---- Information shown

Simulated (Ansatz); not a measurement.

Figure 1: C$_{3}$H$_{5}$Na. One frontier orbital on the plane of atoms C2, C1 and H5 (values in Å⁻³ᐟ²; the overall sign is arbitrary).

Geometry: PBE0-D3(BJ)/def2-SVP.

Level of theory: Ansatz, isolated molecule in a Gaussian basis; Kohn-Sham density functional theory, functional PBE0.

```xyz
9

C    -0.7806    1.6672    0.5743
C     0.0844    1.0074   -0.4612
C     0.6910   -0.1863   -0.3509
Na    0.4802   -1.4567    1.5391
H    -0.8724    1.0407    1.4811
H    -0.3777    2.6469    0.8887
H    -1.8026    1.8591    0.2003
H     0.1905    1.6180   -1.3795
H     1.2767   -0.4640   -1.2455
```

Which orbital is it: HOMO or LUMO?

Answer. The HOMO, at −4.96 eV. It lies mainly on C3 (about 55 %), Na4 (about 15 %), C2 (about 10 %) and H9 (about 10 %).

--------

Your answer should consist only of the lines above between the line holding "Level of theory: Ansatz, isolated" and the line holding "Which orbital is it: HOMO or LUMO?", inclusive, each transcribed exactly.

Level of theory: Ansatz, isolated molecule in a Gaussian basis; Kohn-Sham density functional theory, functional PBE0.

```xyz
9

C    -0.7806    1.6672    0.5743
C     0.0844    1.0074   -0.4612
C     0.6910   -0.1863   -0.3509
Na    0.4802   -1.4567    1.5391
H    -0.8724    1.0407    1.4811
H    -0.3777    2.6469    0.8887
H    -1.8026    1.8591    0.2003
H     0.1905    1.6180   -1.3795
H     1.2767   -0.4640   -1.2455
```

Which orbital is it: HOMO or LUMO?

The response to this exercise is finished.